• _WORK ORDER_:
Every record must be copied out exactly.

#####

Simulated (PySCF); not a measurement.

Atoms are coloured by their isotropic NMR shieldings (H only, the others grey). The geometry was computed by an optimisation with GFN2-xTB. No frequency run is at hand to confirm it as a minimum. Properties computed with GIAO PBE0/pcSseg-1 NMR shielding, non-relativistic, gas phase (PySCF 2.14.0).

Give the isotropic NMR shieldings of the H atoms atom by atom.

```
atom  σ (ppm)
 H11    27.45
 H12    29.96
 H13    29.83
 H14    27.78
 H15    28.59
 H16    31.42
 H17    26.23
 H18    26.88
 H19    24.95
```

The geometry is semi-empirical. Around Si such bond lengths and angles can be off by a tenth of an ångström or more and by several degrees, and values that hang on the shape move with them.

#####

• _RESULT_:
Simulated (PySCF); not a measurement.

Atoms are coloured by their isotropic NMR shieldings (H only, the others grey). The geometry was computed by an optimisation with GFN2-xTB. No frequency run is at hand to confirm it as a minimum. Properties computed with GIAO PBE0/pcSseg-1 NMR shielding, non-relativistic, gas phase (PySCF 2.14.0).

Give the isotropic NMR shieldings of the H atoms atom by atom.

```
atom  σ (ppm)
 H11    27.45
 H12    29.96
 H13    29.83
 H14    27.78
 H15    28.59
 H16    31.42
 H17    26.23
 H18    26.88
 H19    24.95
```

The geometry is semi-empirical. Around Si such bond lengths and angles can be off by a tenth of an ångström or more and by several degrees, and values that hang on the shape move with them.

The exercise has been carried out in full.